• Data extract:
───

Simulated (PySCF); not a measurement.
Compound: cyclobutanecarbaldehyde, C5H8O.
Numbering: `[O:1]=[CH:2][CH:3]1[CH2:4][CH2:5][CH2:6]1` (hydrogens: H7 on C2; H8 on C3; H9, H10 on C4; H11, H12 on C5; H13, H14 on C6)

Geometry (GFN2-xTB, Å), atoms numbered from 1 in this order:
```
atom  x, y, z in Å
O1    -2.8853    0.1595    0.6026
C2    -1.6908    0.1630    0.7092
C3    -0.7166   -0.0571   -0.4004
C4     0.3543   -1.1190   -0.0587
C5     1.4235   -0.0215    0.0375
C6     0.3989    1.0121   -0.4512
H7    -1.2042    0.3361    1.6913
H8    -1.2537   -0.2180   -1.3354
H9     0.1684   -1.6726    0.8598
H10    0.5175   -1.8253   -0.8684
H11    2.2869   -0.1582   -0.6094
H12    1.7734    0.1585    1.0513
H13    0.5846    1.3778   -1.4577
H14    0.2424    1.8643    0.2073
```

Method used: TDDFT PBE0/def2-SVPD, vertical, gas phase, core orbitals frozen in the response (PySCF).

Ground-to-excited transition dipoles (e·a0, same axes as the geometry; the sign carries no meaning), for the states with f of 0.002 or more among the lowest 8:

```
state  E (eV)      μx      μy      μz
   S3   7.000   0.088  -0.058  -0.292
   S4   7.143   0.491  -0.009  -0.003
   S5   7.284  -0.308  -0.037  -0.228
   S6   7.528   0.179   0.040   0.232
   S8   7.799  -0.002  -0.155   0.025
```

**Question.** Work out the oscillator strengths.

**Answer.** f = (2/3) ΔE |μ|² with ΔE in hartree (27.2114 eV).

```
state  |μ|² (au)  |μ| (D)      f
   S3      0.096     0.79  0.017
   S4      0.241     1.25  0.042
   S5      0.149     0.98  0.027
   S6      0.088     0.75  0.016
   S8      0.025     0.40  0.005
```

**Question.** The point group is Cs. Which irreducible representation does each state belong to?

───

• Work request:
Begin at the top of the records above and quote each line exactly, ending with the line that contains "Method used: TDDFT".

• Exercise solution:
Simulated (PySCF); not a measurement.
Compound: cyclobutanecarbaldehyde, C5H8O.
Numbering: `[O:1]=[CH:2][CH:3]1[CH2:4][CH2:5][CH2:6]1` (hydrogens: H7 on C2; H8 on C3; H9, H10 on C4; H11, H12 on C5; H13, H14 on C6)

Geometry (GFN2-xTB, Å), atoms numbered from 1 in this order:
```
atom  x, y, z in Å
O1    -2.8853    0.1595    0.6026
C2    -1.6908    0.1630    0.7092
C3    -0.7166   -0.0571   -0.4004
C4     0.3543   -1.1190   -0.0587
C5     1.4235   -0.0215    0.0375
C6     0.3989    1.0121   -0.4512
H7    -1.2042    0.3361    1.6913
H8    -1.2537   -0.2180   -1.3354
H9     0.1684   -1.6726    0.8598
H10    0.5175   -1.8253   -0.8684
H11    2.2869   -0.1582   -0.6094
H12    1.7734    0.1585    1.0513
H13    0.5846    1.3778   -1.4577
H14    0.2424    1.8643    0.2073
```

Method used: TDDFT PBE0/def2-SVPD, vertical, gas phase, core orbitals frozen in the response (PySCF).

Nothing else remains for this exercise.